> **Listed records**:
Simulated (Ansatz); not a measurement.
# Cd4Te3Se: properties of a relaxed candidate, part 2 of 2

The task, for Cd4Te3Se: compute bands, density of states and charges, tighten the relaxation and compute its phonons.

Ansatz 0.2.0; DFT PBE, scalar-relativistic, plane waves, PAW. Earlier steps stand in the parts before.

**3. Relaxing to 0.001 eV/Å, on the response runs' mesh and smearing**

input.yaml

> **Work order**:
In your reply, restate every entry exactly.

> **Expected answer**:
Simulated (Ansatz); not a measurement.
# Cd4Te3Se: properties of a relaxed candidate, part 2 of 2

The task, for Cd4Te3Se: compute bands, density of states and charges, tighten the relaxation and compute its phonons.

Ansatz 0.2.0; DFT PBE, scalar-relativistic, plane waves, PAW. Earlier steps stand in the parts before.

**3. Relaxing to 0.001 eV/Å, on the response runs' mesh and smearing**

input.yaml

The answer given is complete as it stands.